**RAW DATA**:
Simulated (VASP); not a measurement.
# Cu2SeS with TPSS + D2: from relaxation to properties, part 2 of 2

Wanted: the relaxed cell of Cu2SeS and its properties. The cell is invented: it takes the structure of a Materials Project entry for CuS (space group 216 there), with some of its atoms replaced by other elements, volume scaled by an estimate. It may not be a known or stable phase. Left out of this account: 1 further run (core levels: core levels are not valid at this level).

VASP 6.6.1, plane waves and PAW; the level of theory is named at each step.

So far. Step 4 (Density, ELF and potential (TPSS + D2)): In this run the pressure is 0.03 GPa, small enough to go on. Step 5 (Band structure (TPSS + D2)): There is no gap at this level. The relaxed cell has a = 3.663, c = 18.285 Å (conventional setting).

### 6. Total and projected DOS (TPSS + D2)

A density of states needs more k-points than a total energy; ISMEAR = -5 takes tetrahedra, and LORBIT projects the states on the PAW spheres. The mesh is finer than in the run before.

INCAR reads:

**WORK INSTRUCTION**: Word for word, copy out the records.

**RESPONSE AREA**:
Simulated (VASP); not a measurement.
# Cu2SeS with TPSS + D2: from relaxation to properties, part 2 of 2

Wanted: the relaxed cell of Cu2SeS and its properties. The cell is invented: it takes the structure of a Materials Project entry for CuS (space group 216 there), with some of its atoms replaced by other elements, volume scaled by an estimate. It may not be a known or stable phase. Left out of this account: 1 further run (core levels: core levels are not valid at this level).

VASP 6.6.1, plane waves and PAW; the level of theory is named at each step.

So far. Step 4 (Density, ELF and potential (TPSS + D2)): In this run the pressure is 0.03 GPa, small enough to go on. Step 5 (Band structure (TPSS + D2)): There is no gap at this level. The relaxed cell has a = 3.663, c = 18.285 Å (conventional setting).

### 6. Total and projected DOS (TPSS + D2)

A density of states needs more k-points than a total energy; ISMEAR = -5 takes tetrahedra, and LORBIT projects the states on the PAW spheres. The mesh is finer than in the run before.

INCAR reads:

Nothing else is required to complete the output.